- Work instruction: Repeat exactly the lines from the first line of the records through the line containing "Question: What happens", and nothing more.

####

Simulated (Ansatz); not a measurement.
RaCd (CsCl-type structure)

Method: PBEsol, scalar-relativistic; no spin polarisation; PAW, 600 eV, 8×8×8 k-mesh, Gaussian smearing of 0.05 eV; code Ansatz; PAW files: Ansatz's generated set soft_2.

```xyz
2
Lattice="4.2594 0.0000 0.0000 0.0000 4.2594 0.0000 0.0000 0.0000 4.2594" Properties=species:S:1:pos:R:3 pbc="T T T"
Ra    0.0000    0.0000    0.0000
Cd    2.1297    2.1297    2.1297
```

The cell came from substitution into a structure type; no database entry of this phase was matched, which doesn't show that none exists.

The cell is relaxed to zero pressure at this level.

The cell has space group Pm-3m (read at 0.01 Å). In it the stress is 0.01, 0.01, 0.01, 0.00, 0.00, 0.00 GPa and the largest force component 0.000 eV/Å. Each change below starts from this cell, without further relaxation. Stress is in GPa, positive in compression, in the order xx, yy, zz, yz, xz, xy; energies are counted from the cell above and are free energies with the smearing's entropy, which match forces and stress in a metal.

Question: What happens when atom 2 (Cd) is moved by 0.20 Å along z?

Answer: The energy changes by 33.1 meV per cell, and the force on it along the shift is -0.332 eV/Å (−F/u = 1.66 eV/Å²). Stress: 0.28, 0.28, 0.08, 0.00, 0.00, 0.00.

####

- Exercise solution:
Simulated (Ansatz); not a measurement.
RaCd (CsCl-type structure)

Method: PBEsol, scalar-relativistic; no spin polarisation; PAW, 600 eV, 8×8×8 k-mesh, Gaussian smearing of 0.05 eV; code Ansatz; PAW files: Ansatz's generated set soft_2.

```xyz
2
Lattice="4.2594 0.0000 0.0000 0.0000 4.2594 0.0000 0.0000 0.0000 4.2594" Properties=species:S:1:pos:R:3 pbc="T T T"
Ra    0.0000    0.0000    0.0000
Cd    2.1297    2.1297    2.1297
```

The cell came from substitution into a structure type; no database entry of this phase was matched, which doesn't show that none exists.

The cell is relaxed to zero pressure at this level.

The cell has space group Pm-3m (read at 0.01 Å). In it the stress is 0.01, 0.01, 0.01, 0.00, 0.00, 0.00 GPa and the largest force component 0.000 eV/Å. Each change below starts from this cell, without further relaxation. Stress is in GPa, positive in compression, in the order xx, yy, zz, yz, xz, xy; energies are counted from the cell above and are free energies with the smearing's entropy, which match forces and stress in a metal.

Question: What happens when atom 2 (Cd) is moved by 0.20 Å along z?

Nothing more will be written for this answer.